## Work item
The reply should contain each record below, returned exactly as given.

## Dataset excerpts
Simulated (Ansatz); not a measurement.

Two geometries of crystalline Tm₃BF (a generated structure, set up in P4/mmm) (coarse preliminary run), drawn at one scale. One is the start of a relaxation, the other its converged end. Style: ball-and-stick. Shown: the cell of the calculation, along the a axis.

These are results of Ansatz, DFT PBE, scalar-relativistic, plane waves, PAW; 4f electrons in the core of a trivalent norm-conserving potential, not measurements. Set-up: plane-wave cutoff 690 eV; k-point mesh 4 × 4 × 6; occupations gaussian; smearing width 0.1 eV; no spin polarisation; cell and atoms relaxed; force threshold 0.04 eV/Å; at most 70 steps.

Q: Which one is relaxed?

## Exercise response
Simulated (Ansatz); not a measurement.

Two geometries of crystalline Tm₃BF (a generated structure, set up in P4/mmm) (coarse preliminary run), drawn at one scale. One is the start of a relaxation, the other its converged end. Style: ball-and-stick. Shown: the cell of the calculation, along the a axis.

These are results of Ansatz, DFT PBE, scalar-relativistic, plane waves, PAW; 4f electrons in the core of a trivalent norm-conserving potential, not measurements. Set-up: plane-wave cutoff 690 eV; k-point mesh 4 × 4 × 6; occupations gaussian; smearing width 0.1 eV; no spin polarisation; cell and atoms relaxed; force threshold 0.04 eV/Å; at most 70 steps.

Q: Which one is relaxed?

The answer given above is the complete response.